— REQUIREMENT —
The listing below should be written out again word for word, please.

— ENTRIES SUPPLIED —
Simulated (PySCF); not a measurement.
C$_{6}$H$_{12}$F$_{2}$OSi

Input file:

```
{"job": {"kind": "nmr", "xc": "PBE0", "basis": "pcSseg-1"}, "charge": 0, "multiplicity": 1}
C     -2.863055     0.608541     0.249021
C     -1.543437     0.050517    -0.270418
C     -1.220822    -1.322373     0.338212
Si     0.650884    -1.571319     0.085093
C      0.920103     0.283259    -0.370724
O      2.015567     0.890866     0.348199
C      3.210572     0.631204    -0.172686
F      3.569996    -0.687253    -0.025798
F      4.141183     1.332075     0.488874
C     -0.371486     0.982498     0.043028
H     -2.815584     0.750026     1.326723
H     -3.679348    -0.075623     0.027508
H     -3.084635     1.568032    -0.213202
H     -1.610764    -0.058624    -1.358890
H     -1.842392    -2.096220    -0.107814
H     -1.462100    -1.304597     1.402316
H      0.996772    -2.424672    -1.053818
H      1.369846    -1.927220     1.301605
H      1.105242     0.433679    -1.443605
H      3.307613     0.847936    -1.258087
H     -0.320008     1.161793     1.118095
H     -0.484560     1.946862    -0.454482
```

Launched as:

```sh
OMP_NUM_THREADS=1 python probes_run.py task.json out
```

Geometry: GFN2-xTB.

— TASK RESULT —
Simulated (PySCF); not a measurement.
C$_{6}$H$_{12}$F$_{2}$OSi

Input file:

```
{"job": {"kind": "nmr", "xc": "PBE0", "basis": "pcSseg-1"}, "charge": 0, "multiplicity": 1}
C     -2.863055     0.608541     0.249021
C     -1.543437     0.050517    -0.270418
C     -1.220822    -1.322373     0.338212
Si     0.650884    -1.571319     0.085093
C      0.920103     0.283259    -0.370724
O      2.015567     0.890866     0.348199
C      3.210572     0.631204    -0.172686
F      3.569996    -0.687253    -0.025798
F      4.141183     1.332075     0.488874
C     -0.371486     0.982498     0.043028
H     -2.815584     0.750026     1.326723
H     -3.679348    -0.075623     0.027508
H     -3.084635     1.568032    -0.213202
H     -1.610764    -0.058624    -1.358890
H     -1.842392    -2.096220    -0.107814
H     -1.462100    -1.304597     1.402316
H      0.996772    -2.424672    -1.053818
H      1.369846    -1.927220     1.301605
H      1.105242     0.433679    -1.443605
H      3.307613     0.847936    -1.258087
H     -0.320008     1.161793     1.118095
H     -0.484560     1.946862    -0.454482
```

Launched as:

```sh
OMP_NUM_THREADS=1 python probes_run.py task.json out
```

Geometry: GFN2-xTB.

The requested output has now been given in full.